(Provided information)
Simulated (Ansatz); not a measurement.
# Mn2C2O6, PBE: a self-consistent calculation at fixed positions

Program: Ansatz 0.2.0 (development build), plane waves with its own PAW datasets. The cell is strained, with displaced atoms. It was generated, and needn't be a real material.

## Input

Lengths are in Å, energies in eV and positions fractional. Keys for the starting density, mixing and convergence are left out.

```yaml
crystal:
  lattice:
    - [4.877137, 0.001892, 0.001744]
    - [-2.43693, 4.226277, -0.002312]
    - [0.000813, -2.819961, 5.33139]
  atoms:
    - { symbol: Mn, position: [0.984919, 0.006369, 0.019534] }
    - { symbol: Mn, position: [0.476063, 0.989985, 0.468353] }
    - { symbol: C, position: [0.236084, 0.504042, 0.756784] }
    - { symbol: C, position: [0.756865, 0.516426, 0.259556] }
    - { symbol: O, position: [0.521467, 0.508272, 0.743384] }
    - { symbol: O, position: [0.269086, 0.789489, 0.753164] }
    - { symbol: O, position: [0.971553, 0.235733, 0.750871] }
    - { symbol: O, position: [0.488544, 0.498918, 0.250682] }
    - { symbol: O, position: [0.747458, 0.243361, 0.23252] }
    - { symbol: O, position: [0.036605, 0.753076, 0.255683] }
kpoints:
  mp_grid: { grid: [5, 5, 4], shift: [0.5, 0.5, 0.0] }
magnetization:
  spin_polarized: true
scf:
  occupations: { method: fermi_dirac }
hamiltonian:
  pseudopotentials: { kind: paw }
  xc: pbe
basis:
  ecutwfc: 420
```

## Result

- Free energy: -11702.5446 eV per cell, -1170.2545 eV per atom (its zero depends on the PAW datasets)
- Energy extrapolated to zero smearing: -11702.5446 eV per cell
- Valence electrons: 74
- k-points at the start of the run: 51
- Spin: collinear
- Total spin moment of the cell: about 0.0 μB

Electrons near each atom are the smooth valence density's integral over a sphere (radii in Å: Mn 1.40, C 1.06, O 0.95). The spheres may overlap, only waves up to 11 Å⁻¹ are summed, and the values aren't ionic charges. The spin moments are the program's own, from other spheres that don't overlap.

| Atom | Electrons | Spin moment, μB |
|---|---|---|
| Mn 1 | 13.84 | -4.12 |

(Brief)
Using the entries shown above, reproduce verbatim the lines from the line bearing "- k-points at the start of the run: 51" to the line bearing "- Total spin moment of the cell: about 0.0 μB", inclusive.

(Result)
- k-points at the start of the run: 51
- Spin: collinear
- Total spin moment of the cell: about 0.0 μB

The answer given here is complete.